Requirement: Can you output the records below exactly as they are written?

Excerpted records:
• • • •
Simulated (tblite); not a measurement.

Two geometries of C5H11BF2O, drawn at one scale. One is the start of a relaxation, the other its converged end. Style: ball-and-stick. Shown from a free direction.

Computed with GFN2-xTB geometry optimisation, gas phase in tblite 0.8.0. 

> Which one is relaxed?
• • • •

Expected answer:
Simulated (tblite); not a measurement.

Two geometries of C5H11BF2O, drawn at one scale. One is the start of a relaxation, the other its converged end. Style: ball-and-stick. Shown from a free direction.

Computed with GFN2-xTB geometry optimisation, gas phase in tblite 0.8.0. 

> Which one is relaxed?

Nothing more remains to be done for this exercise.